Content starts
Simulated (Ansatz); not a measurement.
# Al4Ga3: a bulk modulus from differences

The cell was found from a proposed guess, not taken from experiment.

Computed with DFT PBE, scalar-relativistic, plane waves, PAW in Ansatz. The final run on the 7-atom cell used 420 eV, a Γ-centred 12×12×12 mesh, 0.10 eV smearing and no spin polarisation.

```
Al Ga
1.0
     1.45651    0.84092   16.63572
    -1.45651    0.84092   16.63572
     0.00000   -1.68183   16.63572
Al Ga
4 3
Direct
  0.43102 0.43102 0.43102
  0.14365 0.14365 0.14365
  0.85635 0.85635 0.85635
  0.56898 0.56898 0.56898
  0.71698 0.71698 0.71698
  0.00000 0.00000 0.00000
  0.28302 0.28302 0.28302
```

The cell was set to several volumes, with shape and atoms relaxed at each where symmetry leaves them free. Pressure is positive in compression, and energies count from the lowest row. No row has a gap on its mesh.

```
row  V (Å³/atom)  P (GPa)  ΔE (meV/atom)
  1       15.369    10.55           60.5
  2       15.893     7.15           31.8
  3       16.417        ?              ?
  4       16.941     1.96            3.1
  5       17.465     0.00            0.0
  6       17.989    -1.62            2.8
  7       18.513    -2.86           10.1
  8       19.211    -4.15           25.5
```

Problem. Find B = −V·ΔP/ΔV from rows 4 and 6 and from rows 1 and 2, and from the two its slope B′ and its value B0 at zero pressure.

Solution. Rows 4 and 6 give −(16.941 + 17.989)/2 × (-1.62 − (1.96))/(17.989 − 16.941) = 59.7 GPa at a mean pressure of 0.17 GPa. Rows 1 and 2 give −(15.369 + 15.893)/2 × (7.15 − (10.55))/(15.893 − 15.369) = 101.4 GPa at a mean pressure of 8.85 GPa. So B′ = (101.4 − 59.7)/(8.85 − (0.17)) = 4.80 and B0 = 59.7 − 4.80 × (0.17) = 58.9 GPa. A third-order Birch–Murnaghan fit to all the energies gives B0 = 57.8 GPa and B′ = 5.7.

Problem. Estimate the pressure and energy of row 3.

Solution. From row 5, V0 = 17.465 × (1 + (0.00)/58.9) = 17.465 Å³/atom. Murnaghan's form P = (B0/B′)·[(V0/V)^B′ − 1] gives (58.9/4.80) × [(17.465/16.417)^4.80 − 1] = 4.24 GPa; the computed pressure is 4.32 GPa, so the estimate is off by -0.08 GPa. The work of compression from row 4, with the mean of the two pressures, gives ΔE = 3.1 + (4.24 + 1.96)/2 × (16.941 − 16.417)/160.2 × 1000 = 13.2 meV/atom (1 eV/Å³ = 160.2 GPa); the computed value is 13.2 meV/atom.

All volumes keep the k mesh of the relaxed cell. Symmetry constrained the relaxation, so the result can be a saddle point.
Content ends

= Requirement =
Take the entries above and return only the lines from the one with "The cell was set" to the one with "Problem. Find B", both included, unchanged.

= Response area =
The cell was set to several volumes, with shape and atoms relaxed at each where symmetry leaves them free. Pressure is positive in compression, and energies count from the lowest row. No row has a gap on its mesh.

```
row  V (Å³/atom)  P (GPa)  ΔE (meV/atom)
  1       15.369    10.55           60.5
  2       15.893     7.15           31.8
  3       16.417        ?              ?
  4       16.941     1.96            3.1
  5       17.465     0.00            0.0
  6       17.989    -1.62            2.8
  7       18.513    -2.86           10.1
  8       19.211    -4.15           25.5
```

Problem. Find B = −V·ΔP/ΔV from rows 4 and 6 and from rows 1 and 2, and from the two its slope B′ and its value B0 at zero pressure.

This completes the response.